**Extracted entries**
---------------
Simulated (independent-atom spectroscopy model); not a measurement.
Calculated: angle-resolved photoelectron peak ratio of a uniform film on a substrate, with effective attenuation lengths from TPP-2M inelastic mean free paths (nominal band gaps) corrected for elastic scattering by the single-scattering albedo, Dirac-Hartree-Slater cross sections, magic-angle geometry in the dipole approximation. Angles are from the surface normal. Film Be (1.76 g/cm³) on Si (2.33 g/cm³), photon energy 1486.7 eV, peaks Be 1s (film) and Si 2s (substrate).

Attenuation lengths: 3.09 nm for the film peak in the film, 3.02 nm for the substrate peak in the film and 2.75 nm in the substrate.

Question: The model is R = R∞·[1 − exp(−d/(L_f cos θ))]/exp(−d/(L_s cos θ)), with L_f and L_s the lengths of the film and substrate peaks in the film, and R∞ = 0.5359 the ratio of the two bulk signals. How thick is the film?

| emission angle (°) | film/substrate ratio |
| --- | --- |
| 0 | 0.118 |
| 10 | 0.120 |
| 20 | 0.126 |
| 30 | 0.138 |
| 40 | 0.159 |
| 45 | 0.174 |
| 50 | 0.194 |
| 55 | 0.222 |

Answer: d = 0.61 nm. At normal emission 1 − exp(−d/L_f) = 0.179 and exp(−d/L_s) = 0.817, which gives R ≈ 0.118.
---------------

**Requirement**
The entire listing needs to be output again, exactly, please.

**Task solution**
Simulated (independent-atom spectroscopy model); not a measurement.
Calculated: angle-resolved photoelectron peak ratio of a uniform film on a substrate, with effective attenuation lengths from TPP-2M inelastic mean free paths (nominal band gaps) corrected for elastic scattering by the single-scattering albedo, Dirac-Hartree-Slater cross sections, magic-angle geometry in the dipole approximation. Angles are from the surface normal. Film Be (1.76 g/cm³) on Si (2.33 g/cm³), photon energy 1486.7 eV, peaks Be 1s (film) and Si 2s (substrate).

Attenuation lengths: 3.09 nm for the film peak in the film, 3.02 nm for the substrate peak in the film and 2.75 nm in the substrate.

Question: The model is R = R∞·[1 − exp(−d/(L_f cos θ))]/exp(−d/(L_s cos θ)), with L_f and L_s the lengths of the film and substrate peaks in the film, and R∞ = 0.5359 the ratio of the two bulk signals. How thick is the film?

| emission angle (°) | film/substrate ratio |
| --- | --- |
| 0 | 0.118 |
| 10 | 0.120 |
| 20 | 0.126 |
| 30 | 0.138 |
| 40 | 0.159 |
| 45 | 0.174 |
| 50 | 0.194 |
| 55 | 0.222 |

Answer: d = 0.61 nm. At normal emission 1 − exp(−d/L_f) = 0.179 and exp(−d/L_s) = 0.817, which gives R ≈ 0.118.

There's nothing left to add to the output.